_WORK TASK_. Exactly as written, copy the lines of the data below from the first through the one containing "The cell comes".

++++++

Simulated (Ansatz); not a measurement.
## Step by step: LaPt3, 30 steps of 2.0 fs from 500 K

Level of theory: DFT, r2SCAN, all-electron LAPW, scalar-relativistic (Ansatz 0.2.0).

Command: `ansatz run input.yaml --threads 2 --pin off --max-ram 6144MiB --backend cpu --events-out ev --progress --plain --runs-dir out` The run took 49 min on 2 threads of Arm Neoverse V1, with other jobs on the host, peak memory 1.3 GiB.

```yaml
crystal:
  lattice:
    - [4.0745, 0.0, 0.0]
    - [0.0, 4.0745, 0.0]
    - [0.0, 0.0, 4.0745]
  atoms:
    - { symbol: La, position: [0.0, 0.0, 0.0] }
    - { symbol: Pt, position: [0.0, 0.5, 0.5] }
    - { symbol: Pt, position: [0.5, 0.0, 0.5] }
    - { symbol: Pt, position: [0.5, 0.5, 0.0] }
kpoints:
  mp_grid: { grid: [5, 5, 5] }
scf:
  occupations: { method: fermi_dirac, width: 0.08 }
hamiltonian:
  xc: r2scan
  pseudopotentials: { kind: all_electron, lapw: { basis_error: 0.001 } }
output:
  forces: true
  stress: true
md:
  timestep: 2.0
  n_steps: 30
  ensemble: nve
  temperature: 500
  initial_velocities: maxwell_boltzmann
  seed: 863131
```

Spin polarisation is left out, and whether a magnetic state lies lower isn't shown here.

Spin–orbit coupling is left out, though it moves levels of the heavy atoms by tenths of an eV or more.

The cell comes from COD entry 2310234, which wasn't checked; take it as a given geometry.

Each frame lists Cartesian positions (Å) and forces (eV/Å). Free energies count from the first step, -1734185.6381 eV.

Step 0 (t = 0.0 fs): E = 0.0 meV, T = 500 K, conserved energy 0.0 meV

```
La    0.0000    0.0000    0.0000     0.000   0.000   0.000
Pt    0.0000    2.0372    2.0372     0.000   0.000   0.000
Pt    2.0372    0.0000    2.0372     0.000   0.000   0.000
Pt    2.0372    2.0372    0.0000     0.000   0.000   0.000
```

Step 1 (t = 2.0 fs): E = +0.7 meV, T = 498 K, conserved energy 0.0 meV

++++++

_PROBLEM SOLUTION_.
Simulated (Ansatz); not a measurement.
## Step by step: LaPt3, 30 steps of 2.0 fs from 500 K

Level of theory: DFT, r2SCAN, all-electron LAPW, scalar-relativistic (Ansatz 0.2.0).

Command: `ansatz run input.yaml --threads 2 --pin off --max-ram 6144MiB --backend cpu --events-out ev --progress --plain --runs-dir out` The run took 49 min on 2 threads of Arm Neoverse V1, with other jobs on the host, peak memory 1.3 GiB.

```yaml
crystal:
  lattice:
    - [4.0745, 0.0, 0.0]
    - [0.0, 4.0745, 0.0]
    - [0.0, 0.0, 4.0745]
  atoms:
    - { symbol: La, position: [0.0, 0.0, 0.0] }
    - { symbol: Pt, position: [0.0, 0.5, 0.5] }
    - { symbol: Pt, position: [0.5, 0.0, 0.5] }
    - { symbol: Pt, position: [0.5, 0.5, 0.0] }
kpoints:
  mp_grid: { grid: [5, 5, 5] }
scf:
  occupations: { method: fermi_dirac, width: 0.08 }
hamiltonian:
  xc: r2scan
  pseudopotentials: { kind: all_electron, lapw: { basis_error: 0.001 } }
output:
  forces: true
  stress: true
md:
  timestep: 2.0
  n_steps: 30
  ensemble: nve
  temperature: 500
  initial_velocities: maxwell_boltzmann
  seed: 863131
```

Spin polarisation is left out, and whether a magnetic state lies lower isn't shown here.

Spin–orbit coupling is left out, though it moves levels of the heavy atoms by tenths of an eV or more.

The cell comes from COD entry 2310234, which wasn't checked; take it as a given geometry.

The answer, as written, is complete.